DATA FOR ANALYSIS section start

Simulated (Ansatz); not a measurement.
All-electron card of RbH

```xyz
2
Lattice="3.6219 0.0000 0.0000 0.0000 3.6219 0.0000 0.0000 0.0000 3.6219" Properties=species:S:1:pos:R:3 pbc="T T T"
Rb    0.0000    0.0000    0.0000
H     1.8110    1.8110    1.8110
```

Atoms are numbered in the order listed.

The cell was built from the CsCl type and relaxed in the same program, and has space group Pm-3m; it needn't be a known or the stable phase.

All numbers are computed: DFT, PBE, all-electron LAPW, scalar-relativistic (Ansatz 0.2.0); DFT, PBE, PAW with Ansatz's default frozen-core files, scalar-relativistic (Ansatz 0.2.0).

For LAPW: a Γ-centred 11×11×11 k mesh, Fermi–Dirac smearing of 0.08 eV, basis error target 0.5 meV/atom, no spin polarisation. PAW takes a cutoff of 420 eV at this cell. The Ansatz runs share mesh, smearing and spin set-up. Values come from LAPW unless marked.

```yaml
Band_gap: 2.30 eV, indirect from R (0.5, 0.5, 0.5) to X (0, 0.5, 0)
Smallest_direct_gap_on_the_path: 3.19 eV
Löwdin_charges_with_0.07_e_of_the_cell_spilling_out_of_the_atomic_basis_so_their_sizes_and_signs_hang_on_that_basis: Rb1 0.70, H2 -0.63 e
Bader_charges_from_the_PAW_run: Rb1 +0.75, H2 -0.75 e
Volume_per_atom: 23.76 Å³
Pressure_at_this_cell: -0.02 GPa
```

DATA FOR ANALYSIS section end

=== REQUIRED ACTION ===
From the records above, transcribe without alteration every line from the one with "All-electron card of RbH" to the one with "Atoms are numbered in the order listed.", inclusive.

=== RESPONSE AREA ===
All-electron card of RbH

```xyz
2
Lattice="3.6219 0.0000 0.0000 0.0000 3.6219 0.0000 0.0000 0.0000 3.6219" Properties=species:S:1:pos:R:3 pbc="T T T"
Rb    0.0000    0.0000    0.0000
H     1.8110    1.8110    1.8110
```

Atoms are numbered in the order listed.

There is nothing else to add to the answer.